- **SUPPLIED RECORDS**:

┄┄┄┄┄┄┄┄┄┄

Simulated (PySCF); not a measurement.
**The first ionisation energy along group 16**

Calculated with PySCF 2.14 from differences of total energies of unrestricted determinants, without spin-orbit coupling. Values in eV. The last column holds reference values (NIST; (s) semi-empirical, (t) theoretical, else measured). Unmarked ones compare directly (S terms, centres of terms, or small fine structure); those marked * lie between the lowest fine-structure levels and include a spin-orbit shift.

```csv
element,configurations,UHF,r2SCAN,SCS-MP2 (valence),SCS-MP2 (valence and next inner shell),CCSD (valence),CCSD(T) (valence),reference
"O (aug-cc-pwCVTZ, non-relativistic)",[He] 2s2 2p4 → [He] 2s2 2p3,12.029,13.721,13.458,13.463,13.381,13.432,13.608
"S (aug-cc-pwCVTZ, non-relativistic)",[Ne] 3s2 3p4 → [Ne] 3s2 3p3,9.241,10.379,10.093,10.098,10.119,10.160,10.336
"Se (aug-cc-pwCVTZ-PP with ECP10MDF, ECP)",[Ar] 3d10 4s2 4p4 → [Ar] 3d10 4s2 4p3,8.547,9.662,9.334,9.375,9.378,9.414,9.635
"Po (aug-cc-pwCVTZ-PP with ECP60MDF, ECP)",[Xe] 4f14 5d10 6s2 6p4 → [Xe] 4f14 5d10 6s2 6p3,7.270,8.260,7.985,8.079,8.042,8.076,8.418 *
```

┄┄┄┄┄┄┄┄┄┄

- **WORK ORDER**:
Give back all of the data exactly, with every line intact.

- **YOUR RESPONSE**:
Simulated (PySCF); not a measurement.
**The first ionisation energy along group 16**

Calculated with PySCF 2.14 from differences of total energies of unrestricted determinants, without spin-orbit coupling. Values in eV. The last column holds reference values (NIST; (s) semi-empirical, (t) theoretical, else measured). Unmarked ones compare directly (S terms, centres of terms, or small fine structure); those marked * lie between the lowest fine-structure levels and include a spin-orbit shift.

```csv
element,configurations,UHF,r2SCAN,SCS-MP2 (valence),SCS-MP2 (valence and next inner shell),CCSD (valence),CCSD(T) (valence),reference
"O (aug-cc-pwCVTZ, non-relativistic)",[He] 2s2 2p4 → [He] 2s2 2p3,12.029,13.721,13.458,13.463,13.381,13.432,13.608
"S (aug-cc-pwCVTZ, non-relativistic)",[Ne] 3s2 3p4 → [Ne] 3s2 3p3,9.241,10.379,10.093,10.098,10.119,10.160,10.336
"Se (aug-cc-pwCVTZ-PP with ECP10MDF, ECP)",[Ar] 3d10 4s2 4p4 → [Ar] 3d10 4s2 4p3,8.547,9.662,9.334,9.375,9.378,9.414,9.635
"Po (aug-cc-pwCVTZ-PP with ECP60MDF, ECP)",[Xe] 4f14 5d10 6s2 6p4 → [Xe] 4f14 5d10 6s2 6p3,7.270,8.260,7.985,8.079,8.042,8.076,8.418 *
```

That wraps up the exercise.